## Required action:
Lines to return, exactly: from the line with "(The calculation used" to the line with "Space group I4_132." in the entries below, both included.

▬▬▬▬▬▬▬▬▬▬
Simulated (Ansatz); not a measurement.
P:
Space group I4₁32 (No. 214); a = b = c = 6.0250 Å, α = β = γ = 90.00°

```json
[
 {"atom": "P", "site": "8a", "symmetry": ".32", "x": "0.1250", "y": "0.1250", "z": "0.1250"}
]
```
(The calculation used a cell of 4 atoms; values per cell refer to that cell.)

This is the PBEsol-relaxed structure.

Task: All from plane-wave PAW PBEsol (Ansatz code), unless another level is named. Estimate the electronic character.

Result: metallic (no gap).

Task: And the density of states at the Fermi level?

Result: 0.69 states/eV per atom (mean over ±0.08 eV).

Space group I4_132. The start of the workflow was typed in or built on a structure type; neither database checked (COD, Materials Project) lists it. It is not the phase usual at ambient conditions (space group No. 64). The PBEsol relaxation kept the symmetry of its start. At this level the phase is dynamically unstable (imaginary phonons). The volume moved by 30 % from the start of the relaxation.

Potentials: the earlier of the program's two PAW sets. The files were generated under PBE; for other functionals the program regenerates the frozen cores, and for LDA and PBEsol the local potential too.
▬▬▬▬▬▬▬▬▬▬

## Reply:
(The calculation used a cell of 4 atoms; values per cell refer to that cell.)

This is the PBEsol-relaxed structure.

Task: All from plane-wave PAW PBEsol (Ansatz code), unless another level is named. Estimate the electronic character.

Result: metallic (no gap).

Task: And the density of states at the Fermi level?

Result: 0.69 states/eV per atom (mean over ±0.08 eV).

Space group I4_132. The start of the workflow was typed in or built on a structure type; neither database checked (COD, Materials Project) lists it. It is not the phase usual at ambient conditions (space group No. 64). The PBEsol relaxation kept the symmetry of its start. At this level the phase is dynamically unstable (imaginary phonons). The volume moved by 30 % from the start of the relaxation.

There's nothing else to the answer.